*** Opening of GIVEN INFORMATION ***
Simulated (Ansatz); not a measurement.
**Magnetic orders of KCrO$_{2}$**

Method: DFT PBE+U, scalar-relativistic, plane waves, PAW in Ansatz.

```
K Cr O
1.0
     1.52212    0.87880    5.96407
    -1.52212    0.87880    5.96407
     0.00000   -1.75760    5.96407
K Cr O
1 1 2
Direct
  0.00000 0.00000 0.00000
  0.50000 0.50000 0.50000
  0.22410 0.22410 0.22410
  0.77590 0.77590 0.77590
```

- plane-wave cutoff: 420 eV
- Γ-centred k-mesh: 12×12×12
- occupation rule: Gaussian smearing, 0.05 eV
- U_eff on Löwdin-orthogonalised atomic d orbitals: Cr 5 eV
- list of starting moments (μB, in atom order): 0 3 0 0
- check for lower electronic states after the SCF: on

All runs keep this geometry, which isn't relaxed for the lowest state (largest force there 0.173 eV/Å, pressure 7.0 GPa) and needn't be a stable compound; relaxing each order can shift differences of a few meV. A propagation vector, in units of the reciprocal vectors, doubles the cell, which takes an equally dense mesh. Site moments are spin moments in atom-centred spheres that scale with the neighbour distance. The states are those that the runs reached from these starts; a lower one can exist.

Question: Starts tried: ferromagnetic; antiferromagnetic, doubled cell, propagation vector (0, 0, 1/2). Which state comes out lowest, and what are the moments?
*** Close of GIVEN INFORMATION ***

▸ REQUIREMENT: From the first line to the last, set down every record exactly as written above.

▸ YOUR SOLUTION:
Simulated (Ansatz); not a measurement.
**Magnetic orders of KCrO$_{2}$**

Method: DFT PBE+U, scalar-relativistic, plane waves, PAW in Ansatz.

```
K Cr O
1.0
     1.52212    0.87880    5.96407
    -1.52212    0.87880    5.96407
     0.00000   -1.75760    5.96407
K Cr O
1 1 2
Direct
  0.00000 0.00000 0.00000
  0.50000 0.50000 0.50000
  0.22410 0.22410 0.22410
  0.77590 0.77590 0.77590
```

- plane-wave cutoff: 420 eV
- Γ-centred k-mesh: 12×12×12
- occupation rule: Gaussian smearing, 0.05 eV
- U_eff on Löwdin-orthogonalised atomic d orbitals: Cr 5 eV
- list of starting moments (μB, in atom order): 0 3 0 0
- check for lower electronic states after the SCF: on

All runs keep this geometry, which isn't relaxed for the lowest state (largest force there 0.173 eV/Å, pressure 7.0 GPa) and needn't be a stable compound; relaxing each order can shift differences of a few meV. A propagation vector, in units of the reciprocal vectors, doubles the cell, which takes an equally dense mesh. Site moments are spin moments in atom-centred spheres that scale with the neighbour distance. The states are those that the runs reached from these starts; a lower one can exist.

Question: Starts tried: ferromagnetic; antiferromagnetic, doubled cell, propagation vector (0, 0, 1/2). Which state comes out lowest, and what are the moments?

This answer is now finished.